● **Brief**: The data should be printed in full, character for character.

-*-

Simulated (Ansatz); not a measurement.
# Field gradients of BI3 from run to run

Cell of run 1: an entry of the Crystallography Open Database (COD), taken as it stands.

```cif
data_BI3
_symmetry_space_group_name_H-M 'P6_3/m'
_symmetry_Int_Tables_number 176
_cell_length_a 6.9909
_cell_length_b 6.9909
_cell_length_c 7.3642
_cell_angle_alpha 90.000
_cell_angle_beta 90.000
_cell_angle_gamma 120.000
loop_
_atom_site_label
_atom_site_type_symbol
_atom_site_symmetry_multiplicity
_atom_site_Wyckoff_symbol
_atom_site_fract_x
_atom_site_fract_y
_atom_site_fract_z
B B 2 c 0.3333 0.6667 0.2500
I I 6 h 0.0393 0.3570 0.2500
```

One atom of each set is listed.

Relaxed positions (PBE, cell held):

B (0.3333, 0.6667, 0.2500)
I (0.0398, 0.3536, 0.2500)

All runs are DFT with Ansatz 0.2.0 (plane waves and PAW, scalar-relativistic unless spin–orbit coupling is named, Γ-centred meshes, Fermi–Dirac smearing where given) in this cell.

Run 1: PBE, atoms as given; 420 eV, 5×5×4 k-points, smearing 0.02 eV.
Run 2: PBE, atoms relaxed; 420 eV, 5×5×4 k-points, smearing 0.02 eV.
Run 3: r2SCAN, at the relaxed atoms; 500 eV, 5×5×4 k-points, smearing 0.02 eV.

-*-

● **Response box**:
Simulated (Ansatz); not a measurement.
# Field gradients of BI3 from run to run

Cell of run 1: an entry of the Crystallography Open Database (COD), taken as it stands.

```cif
data_BI3
_symmetry_space_group_name_H-M 'P6_3/m'
_symmetry_Int_Tables_number 176
_cell_length_a 6.9909
_cell_length_b 6.9909
_cell_length_c 7.3642
_cell_angle_alpha 90.000
_cell_angle_beta 90.000
_cell_angle_gamma 120.000
loop_
_atom_site_label
_atom_site_type_symbol
_atom_site_symmetry_multiplicity
_atom_site_Wyckoff_symbol
_atom_site_fract_x
_atom_site_fract_y
_atom_site_fract_z
B B 2 c 0.3333 0.6667 0.2500
I I 6 h 0.0393 0.3570 0.2500
```

One atom of each set is listed.

Relaxed positions (PBE, cell held):

B (0.3333, 0.6667, 0.2500)
I (0.0398, 0.3536, 0.2500)

All runs are DFT with Ansatz 0.2.0 (plane waves and PAW, scalar-relativistic unless spin–orbit coupling is named, Γ-centred meshes, Fermi–Dirac smearing where given) in this cell.

Run 1: PBE, atoms as given; 420 eV, 5×5×4 k-points, smearing 0.02 eV.
Run 2: PBE, atoms relaxed; 420 eV, 5×5×4 k-points, smearing 0.02 eV.
Run 3: r2SCAN, at the relaxed atoms; 500 eV, 5×5×4 k-points, smearing 0.02 eV.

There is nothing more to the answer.